*** Opening of Provided records ***

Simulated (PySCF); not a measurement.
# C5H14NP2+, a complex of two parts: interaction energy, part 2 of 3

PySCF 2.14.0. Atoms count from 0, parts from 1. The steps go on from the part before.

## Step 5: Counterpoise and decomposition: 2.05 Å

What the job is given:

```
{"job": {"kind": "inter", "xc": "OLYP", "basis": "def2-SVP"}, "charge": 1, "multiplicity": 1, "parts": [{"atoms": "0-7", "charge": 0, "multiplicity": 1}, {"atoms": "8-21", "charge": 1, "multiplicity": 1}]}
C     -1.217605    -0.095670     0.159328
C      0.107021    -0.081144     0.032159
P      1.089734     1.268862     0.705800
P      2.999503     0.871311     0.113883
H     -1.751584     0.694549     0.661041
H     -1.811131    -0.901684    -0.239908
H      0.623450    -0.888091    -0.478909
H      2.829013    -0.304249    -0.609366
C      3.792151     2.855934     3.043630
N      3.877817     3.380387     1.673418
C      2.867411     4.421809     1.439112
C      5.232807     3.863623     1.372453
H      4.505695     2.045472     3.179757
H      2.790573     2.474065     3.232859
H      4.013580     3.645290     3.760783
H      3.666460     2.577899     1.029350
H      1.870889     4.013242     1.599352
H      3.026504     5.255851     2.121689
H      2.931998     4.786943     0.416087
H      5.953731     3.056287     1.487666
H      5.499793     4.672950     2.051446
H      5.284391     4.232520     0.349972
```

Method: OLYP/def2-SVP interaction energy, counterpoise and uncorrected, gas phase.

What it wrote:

*** Close of Provided records ***

### [Assignment]
The entries are to be retyped in full, with no alteration.

### [Answer area]
Simulated (PySCF); not a measurement.
# C5H14NP2+, a complex of two parts: interaction energy, part 2 of 3

PySCF 2.14.0. Atoms count from 0, parts from 1. The steps go on from the part before.

## Step 5: Counterpoise and decomposition: 2.05 Å

What the job is given:

```
{"job": {"kind": "inter", "xc": "OLYP", "basis": "def2-SVP"}, "charge": 1, "multiplicity": 1, "parts": [{"atoms": "0-7", "charge": 0, "multiplicity": 1}, {"atoms": "8-21", "charge": 1, "multiplicity": 1}]}
C     -1.217605    -0.095670     0.159328
C      0.107021    -0.081144     0.032159
P      1.089734     1.268862     0.705800
P      2.999503     0.871311     0.113883
H     -1.751584     0.694549     0.661041
H     -1.811131    -0.901684    -0.239908
H      0.623450    -0.888091    -0.478909
H      2.829013    -0.304249    -0.609366
C      3.792151     2.855934     3.043630
N      3.877817     3.380387     1.673418
C      2.867411     4.421809     1.439112
C      5.232807     3.863623     1.372453
H      4.505695     2.045472     3.179757
H      2.790573     2.474065     3.232859
H      4.013580     3.645290     3.760783
H      3.666460     2.577899     1.029350
H      1.870889     4.013242     1.599352
H      3.026504     5.255851     2.121689
H      2.931998     4.786943     0.416087
H      5.953731     3.056287     1.487666
H      5.499793     4.672950     2.051446
H      5.284391     4.232520     0.349972
```

Method: OLYP/def2-SVP interaction energy, counterpoise and uncorrected, gas phase.

What it wrote:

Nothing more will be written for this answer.